Each line below needs to be restated word for word.

● **Given entries**
-*-*-

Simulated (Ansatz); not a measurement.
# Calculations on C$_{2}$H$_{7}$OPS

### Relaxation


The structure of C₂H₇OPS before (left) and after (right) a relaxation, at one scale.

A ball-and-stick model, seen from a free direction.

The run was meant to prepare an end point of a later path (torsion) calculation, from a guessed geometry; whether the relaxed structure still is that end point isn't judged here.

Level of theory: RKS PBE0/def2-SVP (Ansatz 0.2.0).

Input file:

-*-*-

● **Reply**
Simulated (Ansatz); not a measurement.
# Calculations on C$_{2}$H$_{7}$OPS

### Relaxation


The structure of C₂H₇OPS before (left) and after (right) a relaxation, at one scale.

A ball-and-stick model, seen from a free direction.

The run was meant to prepare an end point of a later path (torsion) calculation, from a guessed geometry; whether the relaxed structure still is that end point isn't judged here.

Level of theory: RKS PBE0/def2-SVP (Ansatz 0.2.0).

Input file:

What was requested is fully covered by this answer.